#### [Exercise]
With the records below as your source, retype each line exactly from the top down to the line that contains "520 | 420 |", and include that line.

#### [Material provided]
· · ·

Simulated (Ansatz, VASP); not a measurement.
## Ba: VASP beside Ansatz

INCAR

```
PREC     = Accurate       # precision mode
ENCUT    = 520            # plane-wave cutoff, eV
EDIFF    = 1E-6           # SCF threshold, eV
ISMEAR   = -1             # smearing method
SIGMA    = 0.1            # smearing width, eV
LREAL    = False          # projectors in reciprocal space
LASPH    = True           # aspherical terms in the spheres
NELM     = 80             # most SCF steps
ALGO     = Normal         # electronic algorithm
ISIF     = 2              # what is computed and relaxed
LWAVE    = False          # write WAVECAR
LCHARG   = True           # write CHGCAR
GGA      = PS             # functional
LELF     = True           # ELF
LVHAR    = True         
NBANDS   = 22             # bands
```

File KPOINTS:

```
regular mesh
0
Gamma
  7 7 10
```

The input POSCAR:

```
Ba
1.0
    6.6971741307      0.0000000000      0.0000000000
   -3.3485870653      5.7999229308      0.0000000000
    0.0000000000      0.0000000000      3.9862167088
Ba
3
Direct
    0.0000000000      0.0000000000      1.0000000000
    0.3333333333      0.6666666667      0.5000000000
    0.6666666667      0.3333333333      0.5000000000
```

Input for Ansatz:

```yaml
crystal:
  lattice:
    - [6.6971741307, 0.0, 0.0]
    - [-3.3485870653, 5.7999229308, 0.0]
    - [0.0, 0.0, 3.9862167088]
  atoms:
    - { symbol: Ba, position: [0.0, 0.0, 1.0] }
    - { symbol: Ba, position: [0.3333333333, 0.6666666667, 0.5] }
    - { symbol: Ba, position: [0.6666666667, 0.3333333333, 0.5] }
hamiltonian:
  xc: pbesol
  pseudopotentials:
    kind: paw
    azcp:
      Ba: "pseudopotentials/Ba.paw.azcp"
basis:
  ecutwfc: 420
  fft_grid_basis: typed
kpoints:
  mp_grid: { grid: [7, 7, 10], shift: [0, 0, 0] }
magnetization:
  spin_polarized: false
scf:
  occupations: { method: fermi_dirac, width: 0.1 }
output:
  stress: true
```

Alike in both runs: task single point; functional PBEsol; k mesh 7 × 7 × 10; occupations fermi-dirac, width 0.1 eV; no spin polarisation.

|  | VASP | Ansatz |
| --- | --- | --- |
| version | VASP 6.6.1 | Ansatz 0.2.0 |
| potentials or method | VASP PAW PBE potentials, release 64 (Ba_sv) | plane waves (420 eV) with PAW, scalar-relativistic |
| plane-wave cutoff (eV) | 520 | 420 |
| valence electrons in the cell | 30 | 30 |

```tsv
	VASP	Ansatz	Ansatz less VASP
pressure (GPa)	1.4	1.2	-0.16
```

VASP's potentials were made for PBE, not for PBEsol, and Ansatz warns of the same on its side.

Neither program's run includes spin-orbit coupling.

· · ·

#### [Response]
Simulated (Ansatz, VASP); not a measurement.
## Ba: VASP beside Ansatz

INCAR

```
PREC     = Accurate       # precision mode
ENCUT    = 520            # plane-wave cutoff, eV
EDIFF    = 1E-6           # SCF threshold, eV
ISMEAR   = -1             # smearing method
SIGMA    = 0.1            # smearing width, eV
LREAL    = False          # projectors in reciprocal space
LASPH    = True           # aspherical terms in the spheres
NELM     = 80             # most SCF steps
ALGO     = Normal         # electronic algorithm
ISIF     = 2              # what is computed and relaxed
LWAVE    = False          # write WAVECAR
LCHARG   = True           # write CHGCAR
GGA      = PS             # functional
LELF     = True           # ELF
LVHAR    = True         
NBANDS   = 22             # bands
```

File KPOINTS:

```
regular mesh
0
Gamma
  7 7 10
```

The input POSCAR:

```
Ba
1.0
    6.6971741307      0.0000000000      0.0000000000
   -3.3485870653      5.7999229308      0.0000000000
    0.0000000000      0.0000000000      3.9862167088
Ba
3
Direct
    0.0000000000      0.0000000000      1.0000000000
    0.3333333333      0.6666666667      0.5000000000
    0.6666666667      0.3333333333      0.5000000000
```

Input for Ansatz:

```yaml
crystal:
  lattice:
    - [6.6971741307, 0.0, 0.0]
    - [-3.3485870653, 5.7999229308, 0.0]
    - [0.0, 0.0, 3.9862167088]
  atoms:
    - { symbol: Ba, position: [0.0, 0.0, 1.0] }
    - { symbol: Ba, position: [0.3333333333, 0.6666666667, 0.5] }
    - { symbol: Ba, position: [0.6666666667, 0.3333333333, 0.5] }
hamiltonian:
  xc: pbesol
  pseudopotentials:
    kind: paw
    azcp:
      Ba: "pseudopotentials/Ba.paw.azcp"
basis:
  ecutwfc: 420
  fft_grid_basis: typed
kpoints:
  mp_grid: { grid: [7, 7, 10], shift: [0, 0, 0] }
magnetization:
  spin_polarized: false
scf:
  occupations: { method: fermi_dirac, width: 0.1 }
output:
  stress: true
```

Alike in both runs: task single point; functional PBEsol; k mesh 7 × 7 × 10; occupations fermi-dirac, width 0.1 eV; no spin polarisation.

|  | VASP | Ansatz |
| --- | --- | --- |
| version | VASP 6.6.1 | Ansatz 0.2.0 |
| potentials or method | VASP PAW PBE potentials, release 64 (Ba_sv) | plane waves (420 eV) with PAW, scalar-relativistic |
| plane-wave cutoff (eV) | 520 | 420 |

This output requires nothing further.